* Work order
Start with the first line of the material. Repeat each line exactly through the one that contains "Result: Zero (an".

* Information supplied
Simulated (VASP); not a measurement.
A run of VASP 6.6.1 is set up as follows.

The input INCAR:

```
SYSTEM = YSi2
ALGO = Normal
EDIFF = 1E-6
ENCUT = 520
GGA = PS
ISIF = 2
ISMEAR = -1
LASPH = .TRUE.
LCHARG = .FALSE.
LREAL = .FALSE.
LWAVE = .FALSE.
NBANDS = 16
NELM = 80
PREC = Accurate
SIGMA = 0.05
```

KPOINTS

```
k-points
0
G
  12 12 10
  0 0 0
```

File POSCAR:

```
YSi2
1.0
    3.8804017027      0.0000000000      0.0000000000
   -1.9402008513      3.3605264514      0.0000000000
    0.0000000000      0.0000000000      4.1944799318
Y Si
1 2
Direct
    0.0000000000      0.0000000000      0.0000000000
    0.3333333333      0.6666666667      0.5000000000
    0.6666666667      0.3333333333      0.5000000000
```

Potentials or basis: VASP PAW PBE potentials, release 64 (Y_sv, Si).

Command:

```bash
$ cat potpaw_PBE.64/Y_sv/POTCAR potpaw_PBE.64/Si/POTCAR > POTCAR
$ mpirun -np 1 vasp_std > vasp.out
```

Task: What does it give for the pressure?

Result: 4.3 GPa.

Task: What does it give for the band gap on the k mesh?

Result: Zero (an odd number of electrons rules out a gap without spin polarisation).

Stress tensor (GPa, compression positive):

* Expected answer
Simulated (VASP); not a measurement.
A run of VASP 6.6.1 is set up as follows.

The input INCAR:

```
SYSTEM = YSi2
ALGO = Normal
EDIFF = 1E-6
ENCUT = 520
GGA = PS
ISIF = 2
ISMEAR = -1
LASPH = .TRUE.
LCHARG = .FALSE.
LREAL = .FALSE.
LWAVE = .FALSE.
NBANDS = 16
NELM = 80
PREC = Accurate
SIGMA = 0.05
```

KPOINTS

```
k-points
0
G
  12 12 10
  0 0 0
```

File POSCAR:

```
YSi2
1.0
    3.8804017027      0.0000000000      0.0000000000
   -1.9402008513      3.3605264514      0.0000000000
    0.0000000000      0.0000000000      4.1944799318
Y Si
1 2
Direct
    0.0000000000      0.0000000000      0.0000000000
    0.3333333333      0.6666666667      0.5000000000
    0.6666666667      0.3333333333      0.5000000000
```

Potentials or basis: VASP PAW PBE potentials, release 64 (Y_sv, Si).

Command:

```bash
$ cat potpaw_PBE.64/Y_sv/POTCAR potpaw_PBE.64/Si/POTCAR > POTCAR
$ mpirun -np 1 vasp_std > vasp.out
```

Task: What does it give for the pressure?

Result: 4.3 GPa.

Task: What does it give for the band gap on the k mesh?

Result: Zero (an odd number of electrons rules out a gap without spin polarisation).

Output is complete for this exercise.